» TASK ITEM: Return verbatim all lines from the first one in the records to the line with "symmetry | x | y | z |", both ends kept.

» DATA UNDER STUDY:
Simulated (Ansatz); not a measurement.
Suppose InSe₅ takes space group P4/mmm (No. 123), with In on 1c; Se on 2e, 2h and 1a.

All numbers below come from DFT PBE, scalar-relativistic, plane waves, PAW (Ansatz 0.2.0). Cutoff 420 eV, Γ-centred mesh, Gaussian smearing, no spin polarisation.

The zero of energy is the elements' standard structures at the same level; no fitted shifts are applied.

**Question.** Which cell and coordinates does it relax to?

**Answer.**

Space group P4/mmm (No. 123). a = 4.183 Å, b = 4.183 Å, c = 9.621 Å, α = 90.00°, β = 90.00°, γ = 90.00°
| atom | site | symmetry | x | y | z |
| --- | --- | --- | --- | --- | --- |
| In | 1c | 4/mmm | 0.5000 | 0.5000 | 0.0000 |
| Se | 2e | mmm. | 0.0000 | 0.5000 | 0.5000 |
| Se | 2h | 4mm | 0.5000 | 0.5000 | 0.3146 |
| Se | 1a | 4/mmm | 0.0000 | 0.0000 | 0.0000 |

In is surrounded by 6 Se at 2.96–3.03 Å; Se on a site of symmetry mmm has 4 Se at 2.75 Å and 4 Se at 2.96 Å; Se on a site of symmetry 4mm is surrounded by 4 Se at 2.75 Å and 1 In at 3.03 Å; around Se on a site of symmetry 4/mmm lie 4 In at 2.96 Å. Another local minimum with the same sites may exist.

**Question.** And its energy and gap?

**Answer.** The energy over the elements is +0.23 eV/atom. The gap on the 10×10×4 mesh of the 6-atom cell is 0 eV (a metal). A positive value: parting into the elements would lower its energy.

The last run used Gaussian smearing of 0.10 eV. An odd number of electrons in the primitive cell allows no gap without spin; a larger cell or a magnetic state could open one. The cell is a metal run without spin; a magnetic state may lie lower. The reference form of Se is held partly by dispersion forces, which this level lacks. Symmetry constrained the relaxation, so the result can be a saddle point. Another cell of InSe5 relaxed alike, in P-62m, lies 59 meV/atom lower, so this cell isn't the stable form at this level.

» WRITTEN REPLY:
Simulated (Ansatz); not a measurement.
Suppose InSe₅ takes space group P4/mmm (No. 123), with In on 1c; Se on 2e, 2h and 1a.

All numbers below come from DFT PBE, scalar-relativistic, plane waves, PAW (Ansatz 0.2.0). Cutoff 420 eV, Γ-centred mesh, Gaussian smearing, no spin polarisation.

The zero of energy is the elements' standard structures at the same level; no fitted shifts are applied.

**Question.** Which cell and coordinates does it relax to?

**Answer.**

Space group P4/mmm (No. 123). a = 4.183 Å, b = 4.183 Å, c = 9.621 Å, α = 90.00°, β = 90.00°, γ = 90.00°
| atom | site | symmetry | x | y | z |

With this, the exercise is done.